- _Requirement_
Every single record needs to be restated word for word.

>>>

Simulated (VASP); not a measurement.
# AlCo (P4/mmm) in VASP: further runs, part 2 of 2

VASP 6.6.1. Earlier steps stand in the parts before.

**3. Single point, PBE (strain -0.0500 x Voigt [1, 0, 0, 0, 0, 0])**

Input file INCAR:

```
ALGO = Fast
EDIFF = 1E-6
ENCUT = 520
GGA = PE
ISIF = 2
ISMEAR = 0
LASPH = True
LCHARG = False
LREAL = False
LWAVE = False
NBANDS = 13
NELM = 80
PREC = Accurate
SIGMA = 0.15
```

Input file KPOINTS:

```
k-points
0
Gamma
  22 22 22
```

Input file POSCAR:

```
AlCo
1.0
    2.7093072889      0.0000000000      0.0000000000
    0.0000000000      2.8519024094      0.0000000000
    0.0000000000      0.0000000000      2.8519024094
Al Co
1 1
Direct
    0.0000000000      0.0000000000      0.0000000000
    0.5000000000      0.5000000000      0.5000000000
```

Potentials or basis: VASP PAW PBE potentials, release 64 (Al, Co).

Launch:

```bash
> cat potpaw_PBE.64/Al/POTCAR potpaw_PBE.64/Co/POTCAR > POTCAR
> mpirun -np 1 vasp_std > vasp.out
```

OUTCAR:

<<<

- _Task answer_
Simulated (VASP); not a measurement.
# AlCo (P4/mmm) in VASP: further runs, part 2 of 2

VASP 6.6.1. Earlier steps stand in the parts before.

**3. Single point, PBE (strain -0.0500 x Voigt [1, 0, 0, 0, 0, 0])**

Input file INCAR:

```
ALGO = Fast
EDIFF = 1E-6
ENCUT = 520
GGA = PE
ISIF = 2
ISMEAR = 0
LASPH = True
LCHARG = False
LREAL = False
LWAVE = False
NBANDS = 13
NELM = 80
PREC = Accurate
SIGMA = 0.15
```

Input file KPOINTS:

```
k-points
0
Gamma
  22 22 22
```

Input file POSCAR:

```
AlCo
1.0
    2.7093072889      0.0000000000      0.0000000000
    0.0000000000      2.8519024094      0.0000000000
    0.0000000000      0.0000000000      2.8519024094
Al Co
1 1
Direct
    0.0000000000      0.0000000000      0.0000000000
    0.5000000000      0.5000000000      0.5000000000
```

Potentials or basis: VASP PAW PBE potentials, release 64 (Al, Co).

Launch:

```bash
> cat potpaw_PBE.64/Al/POTCAR potpaw_PBE.64/Co/POTCAR > POTCAR
> mpirun -np 1 vasp_std > vasp.out
```

OUTCAR:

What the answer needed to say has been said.